(Beginning of Data listing)
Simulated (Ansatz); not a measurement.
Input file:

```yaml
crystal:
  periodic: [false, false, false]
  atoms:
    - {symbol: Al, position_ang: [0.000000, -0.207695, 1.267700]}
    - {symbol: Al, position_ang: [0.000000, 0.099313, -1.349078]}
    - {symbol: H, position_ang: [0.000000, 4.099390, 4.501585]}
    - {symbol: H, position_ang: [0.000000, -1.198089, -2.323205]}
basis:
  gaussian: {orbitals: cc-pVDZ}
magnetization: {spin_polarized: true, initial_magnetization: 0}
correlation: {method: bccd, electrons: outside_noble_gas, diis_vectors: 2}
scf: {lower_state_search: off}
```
(End of Data listing)

_Work task_: The answer is the data above, retyped exactly in full.

_Solution_:
Simulated (Ansatz); not a measurement.
Input file:

```yaml
crystal:
  periodic: [false, false, false]
  atoms:
    - {symbol: Al, position_ang: [0.000000, -0.207695, 1.267700]}
    - {symbol: Al, position_ang: [0.000000, 0.099313, -1.349078]}
    - {symbol: H, position_ang: [0.000000, 4.099390, 4.501585]}
    - {symbol: H, position_ang: [0.000000, -1.198089, -2.323205]}
basis:
  gaussian: {orbitals: cc-pVDZ}
magnetization: {spin_polarized: true, initial_magnetization: 0}
correlation: {method: bccd, electrons: outside_noble_gas, diis_vectors: 2}
scf: {lower_state_search: off}
```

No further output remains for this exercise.